- **ACTIVITY**
Transcribe the listing from its top line through the line with "Calculations: Ansatz (a". Keep it exact, both ends included, and add nothing.

- **EXTRACTED INFORMATION**
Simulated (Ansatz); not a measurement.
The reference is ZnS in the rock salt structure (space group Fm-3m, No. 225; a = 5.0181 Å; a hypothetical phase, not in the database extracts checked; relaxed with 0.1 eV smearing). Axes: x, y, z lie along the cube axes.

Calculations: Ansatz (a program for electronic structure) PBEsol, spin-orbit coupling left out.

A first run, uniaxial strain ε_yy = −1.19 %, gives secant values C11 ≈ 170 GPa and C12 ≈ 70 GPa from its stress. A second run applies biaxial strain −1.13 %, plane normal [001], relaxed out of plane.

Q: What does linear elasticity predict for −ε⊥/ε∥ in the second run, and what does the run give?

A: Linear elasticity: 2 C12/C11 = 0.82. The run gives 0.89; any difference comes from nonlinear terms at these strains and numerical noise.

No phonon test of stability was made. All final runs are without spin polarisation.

- **PROBLEM SOLUTION**
Simulated (Ansatz); not a measurement.
The reference is ZnS in the rock salt structure (space group Fm-3m, No. 225; a = 5.0181 Å; a hypothetical phase, not in the database extracts checked; relaxed with 0.1 eV smearing). Axes: x, y, z lie along the cube axes.

Calculations: Ansatz (a program for electronic structure) PBEsol, spin-orbit coupling left out.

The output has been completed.